--- EXERCISE ---
From the data underneath, reproduce exactly the stretch that begins at the line with "fluorescence of Th₃Au₄**" and ends after the line with "Material: Th₃Au₄, density".

§
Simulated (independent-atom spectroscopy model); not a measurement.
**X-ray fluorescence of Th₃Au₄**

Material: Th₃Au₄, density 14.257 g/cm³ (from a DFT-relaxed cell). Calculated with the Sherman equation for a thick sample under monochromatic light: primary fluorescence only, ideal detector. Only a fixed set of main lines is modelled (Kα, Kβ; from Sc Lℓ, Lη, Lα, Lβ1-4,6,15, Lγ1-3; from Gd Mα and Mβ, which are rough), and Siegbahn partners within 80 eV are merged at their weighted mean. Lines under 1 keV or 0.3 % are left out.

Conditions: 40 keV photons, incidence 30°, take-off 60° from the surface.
§

--- WRITTEN RESPONSE ---
**X-ray fluorescence of Th₃Au₄**

Material: Th₃Au₄, density 14.257 g/cm³ (from a DFT-relaxed cell). Calculated with the Sherman equation for a thick sample under monochromatic light: primary fluorescence only, ideal detector. Only a fixed set of main lines is modelled (Kα, Kβ; from Sc Lℓ, Lη, Lα, Lβ1-4,6,15, Lγ1-3; from Gd Mα and Mβ, which are rough), and Siegbahn partners within 80 eV are merged at their weighted mean. Lines under 1 keV or 0.3 % are left out.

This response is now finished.